-- Dataset content --
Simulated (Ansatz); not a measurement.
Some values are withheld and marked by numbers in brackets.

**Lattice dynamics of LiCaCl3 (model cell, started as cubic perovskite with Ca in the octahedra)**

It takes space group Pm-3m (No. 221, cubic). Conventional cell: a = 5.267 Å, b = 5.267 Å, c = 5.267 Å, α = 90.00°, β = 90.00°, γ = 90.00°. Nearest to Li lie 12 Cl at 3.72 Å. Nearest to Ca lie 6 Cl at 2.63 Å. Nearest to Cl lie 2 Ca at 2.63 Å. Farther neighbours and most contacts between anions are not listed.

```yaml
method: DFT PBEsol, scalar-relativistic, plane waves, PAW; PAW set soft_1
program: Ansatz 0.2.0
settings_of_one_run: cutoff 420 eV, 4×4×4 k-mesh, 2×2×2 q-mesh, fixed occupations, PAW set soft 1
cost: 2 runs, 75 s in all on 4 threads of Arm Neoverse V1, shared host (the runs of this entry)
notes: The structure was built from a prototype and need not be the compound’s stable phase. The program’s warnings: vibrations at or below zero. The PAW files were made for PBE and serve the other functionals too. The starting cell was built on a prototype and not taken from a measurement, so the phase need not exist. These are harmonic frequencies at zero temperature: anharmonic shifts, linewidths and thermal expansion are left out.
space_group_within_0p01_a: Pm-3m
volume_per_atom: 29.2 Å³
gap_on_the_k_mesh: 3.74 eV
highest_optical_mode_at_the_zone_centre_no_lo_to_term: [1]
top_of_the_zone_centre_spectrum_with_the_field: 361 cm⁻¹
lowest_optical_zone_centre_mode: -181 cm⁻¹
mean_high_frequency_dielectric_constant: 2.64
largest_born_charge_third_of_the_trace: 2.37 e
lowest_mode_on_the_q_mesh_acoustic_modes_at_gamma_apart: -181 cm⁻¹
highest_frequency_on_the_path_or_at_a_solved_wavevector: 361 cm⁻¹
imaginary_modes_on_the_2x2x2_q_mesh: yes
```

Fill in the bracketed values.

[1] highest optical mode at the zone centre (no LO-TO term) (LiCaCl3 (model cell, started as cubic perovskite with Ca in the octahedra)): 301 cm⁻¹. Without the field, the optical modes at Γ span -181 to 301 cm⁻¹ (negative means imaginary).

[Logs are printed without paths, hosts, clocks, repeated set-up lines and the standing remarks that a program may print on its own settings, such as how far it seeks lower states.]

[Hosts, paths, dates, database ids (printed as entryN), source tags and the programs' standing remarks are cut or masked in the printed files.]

-- Work instruction --
In the listing above, find the line containing "Fill in the bracketed values." and the line containing "[Logs are printed". Output them and every line between, exactly, and nothing else.

-- Response --
Fill in the bracketed values.

[1] highest optical mode at the zone centre (no LO-TO term) (LiCaCl3 (model cell, started as cubic perovskite with Ca in the octahedra)): 301 cm⁻¹. Without the field, the optical modes at Γ span -181 to 301 cm⁻¹ (negative means imaginary).

[Logs are printed without paths, hosts, clocks, repeated set-up lines and the standing remarks that a program may print on its own settings, such as how far it seeks lower states.]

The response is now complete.